> **DATA TO EXAMINE**:
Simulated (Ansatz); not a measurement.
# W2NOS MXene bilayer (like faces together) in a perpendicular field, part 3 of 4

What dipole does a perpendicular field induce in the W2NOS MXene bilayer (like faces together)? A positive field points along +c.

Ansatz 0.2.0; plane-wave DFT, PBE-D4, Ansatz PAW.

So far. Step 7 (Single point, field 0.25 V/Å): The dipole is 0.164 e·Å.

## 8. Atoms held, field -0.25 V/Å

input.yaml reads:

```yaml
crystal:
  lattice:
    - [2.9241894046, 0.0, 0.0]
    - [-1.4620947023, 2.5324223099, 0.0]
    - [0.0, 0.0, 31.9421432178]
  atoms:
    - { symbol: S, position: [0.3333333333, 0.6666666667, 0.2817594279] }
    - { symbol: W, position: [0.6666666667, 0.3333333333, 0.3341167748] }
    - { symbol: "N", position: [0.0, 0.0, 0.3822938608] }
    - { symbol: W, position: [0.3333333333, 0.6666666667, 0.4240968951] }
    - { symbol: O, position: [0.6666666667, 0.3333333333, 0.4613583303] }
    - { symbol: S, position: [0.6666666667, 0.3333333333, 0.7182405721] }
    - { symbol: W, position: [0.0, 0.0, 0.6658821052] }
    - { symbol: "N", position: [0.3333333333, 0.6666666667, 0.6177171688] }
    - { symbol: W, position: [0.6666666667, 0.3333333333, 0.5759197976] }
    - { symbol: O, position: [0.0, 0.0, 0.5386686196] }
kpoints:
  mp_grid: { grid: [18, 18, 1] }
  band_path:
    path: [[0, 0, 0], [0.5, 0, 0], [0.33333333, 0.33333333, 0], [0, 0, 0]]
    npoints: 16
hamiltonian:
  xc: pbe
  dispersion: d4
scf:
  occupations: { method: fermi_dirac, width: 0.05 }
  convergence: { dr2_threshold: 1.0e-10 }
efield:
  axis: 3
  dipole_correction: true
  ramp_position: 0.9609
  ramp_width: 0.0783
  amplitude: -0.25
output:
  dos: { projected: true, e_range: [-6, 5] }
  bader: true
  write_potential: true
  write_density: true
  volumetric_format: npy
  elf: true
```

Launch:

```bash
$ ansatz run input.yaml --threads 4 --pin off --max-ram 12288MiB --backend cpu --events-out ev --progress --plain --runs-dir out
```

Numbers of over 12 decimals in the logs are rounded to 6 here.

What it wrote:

> **WORK INSTRUCTION**: Begin at the top of the listing above and set down each line exactly. Stop after the line that contains "So far. Step".

> **WRITTEN REPLY**:
Simulated (Ansatz); not a measurement.
# W2NOS MXene bilayer (like faces together) in a perpendicular field, part 3 of 4

What dipole does a perpendicular field induce in the W2NOS MXene bilayer (like faces together)? A positive field points along +c.

Ansatz 0.2.0; plane-wave DFT, PBE-D4, Ansatz PAW.

So far. Step 7 (Single point, field 0.25 V/Å): The dipole is 0.164 e·Å.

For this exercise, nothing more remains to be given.